WORK REQUEST –
Write out the whole listing again, exactly.

RECORDS SHOWN –
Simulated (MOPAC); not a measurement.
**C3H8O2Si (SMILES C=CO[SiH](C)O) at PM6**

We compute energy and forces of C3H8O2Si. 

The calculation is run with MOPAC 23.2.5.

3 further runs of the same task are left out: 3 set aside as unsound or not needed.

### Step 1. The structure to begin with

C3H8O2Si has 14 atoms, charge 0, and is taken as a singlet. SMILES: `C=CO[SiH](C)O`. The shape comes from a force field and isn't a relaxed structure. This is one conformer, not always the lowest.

EXERCISE ANSWER –
Simulated (MOPAC); not a measurement.
**C3H8O2Si (SMILES C=CO[SiH](C)O) at PM6**

We compute energy and forces of C3H8O2Si. 

The calculation is run with MOPAC 23.2.5.

3 further runs of the same task are left out: 3 set aside as unsound or not needed.

### Step 1. The structure to begin with

C3H8O2Si has 14 atoms, charge 0, and is taken as a singlet. SMILES: `C=CO[SiH](C)O`. The shape comes from a force field and isn't a relaxed structure. This is one conformer, not always the lowest.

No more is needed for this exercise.